Study material:
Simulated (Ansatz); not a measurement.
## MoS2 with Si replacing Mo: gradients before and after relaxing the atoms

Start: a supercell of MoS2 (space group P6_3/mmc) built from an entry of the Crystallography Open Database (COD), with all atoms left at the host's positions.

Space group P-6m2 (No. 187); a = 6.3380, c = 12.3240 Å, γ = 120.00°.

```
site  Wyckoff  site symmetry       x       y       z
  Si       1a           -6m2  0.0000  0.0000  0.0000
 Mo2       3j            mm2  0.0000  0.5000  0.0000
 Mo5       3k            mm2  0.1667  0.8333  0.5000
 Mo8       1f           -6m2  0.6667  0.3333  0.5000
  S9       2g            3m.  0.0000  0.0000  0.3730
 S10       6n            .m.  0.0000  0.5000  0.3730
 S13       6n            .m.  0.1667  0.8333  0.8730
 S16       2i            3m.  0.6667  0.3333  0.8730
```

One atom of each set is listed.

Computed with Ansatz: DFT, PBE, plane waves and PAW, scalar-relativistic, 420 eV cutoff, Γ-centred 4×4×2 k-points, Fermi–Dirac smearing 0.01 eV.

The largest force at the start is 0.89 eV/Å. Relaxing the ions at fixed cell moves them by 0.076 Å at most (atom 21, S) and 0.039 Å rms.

Exercise: Copy each entry above exactly, leaving nothing out.

Reply:
Simulated (Ansatz); not a measurement.
## MoS2 with Si replacing Mo: gradients before and after relaxing the atoms

Start: a supercell of MoS2 (space group P6_3/mmc) built from an entry of the Crystallography Open Database (COD), with all atoms left at the host's positions.

Space group P-6m2 (No. 187); a = 6.3380, c = 12.3240 Å, γ = 120.00°.

```
site  Wyckoff  site symmetry       x       y       z
  Si       1a           -6m2  0.0000  0.0000  0.0000
 Mo2       3j            mm2  0.0000  0.5000  0.0000
 Mo5       3k            mm2  0.1667  0.8333  0.5000
 Mo8       1f           -6m2  0.6667  0.3333  0.5000
  S9       2g            3m.  0.0000  0.0000  0.3730
 S10       6n            .m.  0.0000  0.5000  0.3730
 S13       6n            .m.  0.1667  0.8333  0.8730
 S16       2i            3m.  0.6667  0.3333  0.8730
```

One atom of each set is listed.

Computed with Ansatz: DFT, PBE, plane waves and PAW, scalar-relativistic, 420 eV cutoff, Γ-centred 4×4×2 k-points, Fermi–Dirac smearing 0.01 eV.

The largest force at the start is 0.89 eV/Å. Relaxing the ions at fixed cell moves them by 0.076 Å at most (atom 21, S) and 0.039 Å rms.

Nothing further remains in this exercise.